- [Record extracts]
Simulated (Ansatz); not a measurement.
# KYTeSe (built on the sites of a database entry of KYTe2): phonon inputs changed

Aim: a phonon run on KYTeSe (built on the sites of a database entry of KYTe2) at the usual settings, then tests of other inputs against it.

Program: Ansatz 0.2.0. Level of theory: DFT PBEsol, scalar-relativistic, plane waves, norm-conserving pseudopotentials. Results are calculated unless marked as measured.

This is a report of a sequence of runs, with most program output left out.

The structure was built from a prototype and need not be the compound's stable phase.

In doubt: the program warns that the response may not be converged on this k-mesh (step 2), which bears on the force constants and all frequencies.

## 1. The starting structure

- [Work task] The entire listing above should be returned exactly as written.

- [Result]
Simulated (Ansatz); not a measurement.
# KYTeSe (built on the sites of a database entry of KYTe2): phonon inputs changed

Aim: a phonon run on KYTeSe (built on the sites of a database entry of KYTe2) at the usual settings, then tests of other inputs against it.

Program: Ansatz 0.2.0. Level of theory: DFT PBEsol, scalar-relativistic, plane waves, norm-conserving pseudopotentials. Results are calculated unless marked as measured.

This is a report of a sequence of runs, with most program output left out.

The structure was built from a prototype and need not be the compound's stable phase.

In doubt: the program warns that the response may not be converged on this k-mesh (step 2), which bears on the force constants and all frequencies.

## 1. The starting structure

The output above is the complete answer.